Data listing
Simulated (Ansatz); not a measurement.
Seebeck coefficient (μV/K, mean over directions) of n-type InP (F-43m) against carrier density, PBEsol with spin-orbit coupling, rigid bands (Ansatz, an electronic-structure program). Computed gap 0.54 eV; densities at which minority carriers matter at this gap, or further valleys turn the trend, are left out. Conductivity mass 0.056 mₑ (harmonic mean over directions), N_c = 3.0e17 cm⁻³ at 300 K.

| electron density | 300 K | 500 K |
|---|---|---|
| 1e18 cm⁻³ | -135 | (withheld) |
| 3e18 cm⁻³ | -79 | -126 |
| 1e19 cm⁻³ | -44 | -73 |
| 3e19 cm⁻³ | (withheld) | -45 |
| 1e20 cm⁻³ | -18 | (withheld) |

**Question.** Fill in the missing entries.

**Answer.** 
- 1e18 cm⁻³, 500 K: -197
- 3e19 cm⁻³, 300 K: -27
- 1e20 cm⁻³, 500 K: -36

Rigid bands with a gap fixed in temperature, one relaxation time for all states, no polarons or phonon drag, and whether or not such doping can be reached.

Requirement
Repeat exactly the lines that run from the opening of the listing through the line holding "(withheld) | -45 |". Leave out everything else.

Your solution
Simulated (Ansatz); not a measurement.
Seebeck coefficient (μV/K, mean over directions) of n-type InP (F-43m) against carrier density, PBEsol with spin-orbit coupling, rigid bands (Ansatz, an electronic-structure program). Computed gap 0.54 eV; densities at which minority carriers matter at this gap, or further valleys turn the trend, are left out. Conductivity mass 0.056 mₑ (harmonic mean over directions), N_c = 3.0e17 cm⁻³ at 300 K.

| electron density | 300 K | 500 K |
|---|---|---|
| 1e18 cm⁻³ | -135 | (withheld) |
| 3e18 cm⁻³ | -79 | -126 |
| 1e19 cm⁻³ | -44 | -73 |
| 3e19 cm⁻³ | (withheld) | -45 |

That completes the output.